[GIVEN DATA — start]

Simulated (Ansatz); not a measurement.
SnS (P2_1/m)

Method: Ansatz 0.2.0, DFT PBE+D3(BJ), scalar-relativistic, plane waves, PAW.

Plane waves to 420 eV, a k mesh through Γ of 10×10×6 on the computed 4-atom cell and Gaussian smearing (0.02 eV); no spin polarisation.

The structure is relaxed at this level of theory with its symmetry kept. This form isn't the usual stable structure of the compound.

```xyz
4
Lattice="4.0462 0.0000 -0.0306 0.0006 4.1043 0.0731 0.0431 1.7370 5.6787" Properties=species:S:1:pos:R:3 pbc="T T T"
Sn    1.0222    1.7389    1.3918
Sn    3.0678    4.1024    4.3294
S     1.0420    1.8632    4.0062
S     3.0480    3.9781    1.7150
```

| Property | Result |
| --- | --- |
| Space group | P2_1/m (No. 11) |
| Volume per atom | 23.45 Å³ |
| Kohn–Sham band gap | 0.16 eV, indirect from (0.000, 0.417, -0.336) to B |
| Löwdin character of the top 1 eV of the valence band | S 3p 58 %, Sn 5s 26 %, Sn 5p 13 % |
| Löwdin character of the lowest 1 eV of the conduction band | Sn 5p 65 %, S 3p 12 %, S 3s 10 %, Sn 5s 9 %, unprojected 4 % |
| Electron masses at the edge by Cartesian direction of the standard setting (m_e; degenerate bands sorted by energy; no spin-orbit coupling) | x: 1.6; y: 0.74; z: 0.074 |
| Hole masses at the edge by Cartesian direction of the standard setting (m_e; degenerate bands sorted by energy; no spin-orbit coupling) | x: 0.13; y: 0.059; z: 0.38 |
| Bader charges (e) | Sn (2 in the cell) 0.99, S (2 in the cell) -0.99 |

[GIVEN DATA — finish]

◆ EXERCISE
For this exercise, repeat exactly the lines of the data above from the one with "P2_1/m (No. 11) |" down to the one with "0.059; z: 0.38 |", both end lines included.

◆ TASK RESPONSE
| Space group | P2_1/m (No. 11) |
| Volume per atom | 23.45 Å³ |
| Kohn–Sham band gap | 0.16 eV, indirect from (0.000, 0.417, -0.336) to B |
| Löwdin character of the top 1 eV of the valence band | S 3p 58 %, Sn 5s 26 %, Sn 5p 13 % |
| Löwdin character of the lowest 1 eV of the conduction band | Sn 5p 65 %, S 3p 12 %, S 3s 10 %, Sn 5s 9 %, unprojected 4 % |
| Electron masses at the edge by Cartesian direction of the standard setting (m_e; degenerate bands sorted by energy; no spin-orbit coupling) | x: 1.6; y: 0.74; z: 0.074 |
| Hole masses at the edge by Cartesian direction of the standard setting (m_e; degenerate bands sorted by energy; no spin-orbit coupling) | x: 0.13; y: 0.059; z: 0.38 |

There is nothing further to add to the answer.